Source information:

= = = =

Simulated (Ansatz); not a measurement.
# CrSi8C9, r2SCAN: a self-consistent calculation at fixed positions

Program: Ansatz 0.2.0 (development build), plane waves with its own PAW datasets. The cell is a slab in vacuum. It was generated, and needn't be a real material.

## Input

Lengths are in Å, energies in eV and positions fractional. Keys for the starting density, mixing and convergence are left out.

= = = =

Action item:
Restate the data above word for word, please.

Your response:
Simulated (Ansatz); not a measurement.
# CrSi8C9, r2SCAN: a self-consistent calculation at fixed positions

Program: Ansatz 0.2.0 (development build), plane waves with its own PAW datasets. The cell is a slab in vacuum. It was generated, and needn't be a real material.

## Input

Lengths are in Å, energies in eV and positions fractional. Keys for the starting density, mixing and convergence are left out.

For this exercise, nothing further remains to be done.